■ ENTRIES PROVIDED
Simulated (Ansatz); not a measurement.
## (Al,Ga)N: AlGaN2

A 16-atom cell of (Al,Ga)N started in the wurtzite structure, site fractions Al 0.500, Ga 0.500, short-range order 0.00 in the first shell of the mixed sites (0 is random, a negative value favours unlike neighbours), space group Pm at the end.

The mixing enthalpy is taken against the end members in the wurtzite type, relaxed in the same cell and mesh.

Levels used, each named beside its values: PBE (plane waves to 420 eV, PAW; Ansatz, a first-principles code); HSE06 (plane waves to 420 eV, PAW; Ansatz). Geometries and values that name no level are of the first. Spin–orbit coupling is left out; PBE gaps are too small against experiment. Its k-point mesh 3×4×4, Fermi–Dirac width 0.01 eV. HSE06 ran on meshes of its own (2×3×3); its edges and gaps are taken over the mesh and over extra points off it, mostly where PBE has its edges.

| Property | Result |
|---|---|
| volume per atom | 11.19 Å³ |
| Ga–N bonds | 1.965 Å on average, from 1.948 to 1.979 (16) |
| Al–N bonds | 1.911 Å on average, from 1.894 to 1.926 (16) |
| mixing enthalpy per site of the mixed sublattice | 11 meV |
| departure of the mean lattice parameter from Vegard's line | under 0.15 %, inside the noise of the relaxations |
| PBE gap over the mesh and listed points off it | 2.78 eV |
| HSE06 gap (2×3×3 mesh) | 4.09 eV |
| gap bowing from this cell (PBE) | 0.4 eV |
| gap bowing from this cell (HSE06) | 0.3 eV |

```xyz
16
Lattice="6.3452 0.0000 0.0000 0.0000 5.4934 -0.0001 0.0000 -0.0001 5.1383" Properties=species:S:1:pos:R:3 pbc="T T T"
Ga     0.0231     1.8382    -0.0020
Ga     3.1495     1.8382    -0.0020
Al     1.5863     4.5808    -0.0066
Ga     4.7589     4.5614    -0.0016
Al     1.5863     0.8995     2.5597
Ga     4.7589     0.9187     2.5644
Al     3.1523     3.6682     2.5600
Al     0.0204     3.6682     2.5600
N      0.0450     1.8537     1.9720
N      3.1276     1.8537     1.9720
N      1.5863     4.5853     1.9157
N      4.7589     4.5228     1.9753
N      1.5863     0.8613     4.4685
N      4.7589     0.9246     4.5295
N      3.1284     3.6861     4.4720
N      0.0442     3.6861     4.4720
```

■ WORK ITEM
What you retype should run from the first line of the entries above through the line containing "atom | 11.19 Å³ |", exactly and in full.

■ ANSWER AREA
Simulated (Ansatz); not a measurement.
## (Al,Ga)N: AlGaN2

A 16-atom cell of (Al,Ga)N started in the wurtzite structure, site fractions Al 0.500, Ga 0.500, short-range order 0.00 in the first shell of the mixed sites (0 is random, a negative value favours unlike neighbours), space group Pm at the end.

The mixing enthalpy is taken against the end members in the wurtzite type, relaxed in the same cell and mesh.

Levels used, each named beside its values: PBE (plane waves to 420 eV, PAW; Ansatz, a first-principles code); HSE06 (plane waves to 420 eV, PAW; Ansatz). Geometries and values that name no level are of the first. Spin–orbit coupling is left out; PBE gaps are too small against experiment. Its k-point mesh 3×4×4, Fermi–Dirac width 0.01 eV. HSE06 ran on meshes of its own (2×3×3); its edges and gaps are taken over the mesh and over extra points off it, mostly where PBE has its edges.

| Property | Result |
|---|---|
| volume per atom | 11.19 Å³ |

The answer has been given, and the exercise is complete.